WORK INSTRUCTION: In the listing that follows, locate the line containing "The lines index" and the line containing "110 | 0.03548 |". Retype exactly those two lines and every line between them, and nothing more.

Start of Block

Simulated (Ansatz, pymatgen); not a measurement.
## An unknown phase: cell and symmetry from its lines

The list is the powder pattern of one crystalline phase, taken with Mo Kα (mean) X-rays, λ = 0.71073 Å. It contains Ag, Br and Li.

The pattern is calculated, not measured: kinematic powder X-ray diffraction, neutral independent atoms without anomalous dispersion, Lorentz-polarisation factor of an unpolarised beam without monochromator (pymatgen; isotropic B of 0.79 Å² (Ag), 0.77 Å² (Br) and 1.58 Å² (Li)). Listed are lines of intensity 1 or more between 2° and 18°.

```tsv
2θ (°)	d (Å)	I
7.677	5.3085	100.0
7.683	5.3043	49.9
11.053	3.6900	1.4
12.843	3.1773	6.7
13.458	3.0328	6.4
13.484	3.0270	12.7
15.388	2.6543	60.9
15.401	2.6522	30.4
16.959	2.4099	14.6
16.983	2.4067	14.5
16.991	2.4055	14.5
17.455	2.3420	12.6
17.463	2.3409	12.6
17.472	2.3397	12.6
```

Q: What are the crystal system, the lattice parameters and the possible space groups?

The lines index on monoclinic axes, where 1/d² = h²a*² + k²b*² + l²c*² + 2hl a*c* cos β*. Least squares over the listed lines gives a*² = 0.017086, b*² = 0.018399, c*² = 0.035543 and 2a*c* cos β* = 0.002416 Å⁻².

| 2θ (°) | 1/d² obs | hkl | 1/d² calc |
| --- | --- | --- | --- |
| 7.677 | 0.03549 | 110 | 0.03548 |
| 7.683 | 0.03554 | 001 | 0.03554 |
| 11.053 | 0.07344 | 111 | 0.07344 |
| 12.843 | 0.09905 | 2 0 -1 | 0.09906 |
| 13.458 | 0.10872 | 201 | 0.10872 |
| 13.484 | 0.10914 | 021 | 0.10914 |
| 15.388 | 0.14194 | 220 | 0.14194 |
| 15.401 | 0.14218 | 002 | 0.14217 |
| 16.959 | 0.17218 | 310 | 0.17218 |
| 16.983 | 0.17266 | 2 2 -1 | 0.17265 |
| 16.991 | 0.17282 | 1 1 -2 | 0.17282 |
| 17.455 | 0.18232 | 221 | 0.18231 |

End of Block

ANSWER AREA:
The lines index on monoclinic axes, where 1/d² = h²a*² + k²b*² + l²c*² + 2hl a*c* cos β*. Least squares over the listed lines gives a*² = 0.017086, b*² = 0.018399, c*² = 0.035543 and 2a*c* cos β* = 0.002416 Å⁻².

| 2θ (°) | 1/d² obs | hkl | 1/d² calc |
| --- | --- | --- | --- |
| 7.677 | 0.03549 | 110 | 0.03548 |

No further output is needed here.